==*==

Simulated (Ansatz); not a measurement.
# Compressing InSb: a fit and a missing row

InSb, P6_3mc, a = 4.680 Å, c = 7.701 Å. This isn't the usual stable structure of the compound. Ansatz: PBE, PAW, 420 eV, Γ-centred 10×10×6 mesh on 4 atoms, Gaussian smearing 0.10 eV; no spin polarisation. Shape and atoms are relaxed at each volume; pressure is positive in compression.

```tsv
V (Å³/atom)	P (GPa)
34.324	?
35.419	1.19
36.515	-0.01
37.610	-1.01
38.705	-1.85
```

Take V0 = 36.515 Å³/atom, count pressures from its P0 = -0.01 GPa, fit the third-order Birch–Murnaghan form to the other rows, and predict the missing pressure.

==*==

_Task item_
The entries above must be retyped exactly, down to the last character.

_Task result_
Simulated (Ansatz); not a measurement.
# Compressing InSb: a fit and a missing row

InSb, P6_3mc, a = 4.680 Å, c = 7.701 Å. This isn't the usual stable structure of the compound. Ansatz: PBE, PAW, 420 eV, Γ-centred 10×10×6 mesh on 4 atoms, Gaussian smearing 0.10 eV; no spin polarisation. Shape and atoms are relaxed at each volume; pressure is positive in compression.

```tsv
V (Å³/atom)	P (GPa)
34.324	?
35.419	1.19
36.515	-0.01
37.610	-1.01
38.705	-1.85
```

Take V0 = 36.515 Å³/atom, count pressures from its P0 = -0.01 GPa, fit the third-order Birch–Murnaghan form to the other rows, and predict the missing pressure.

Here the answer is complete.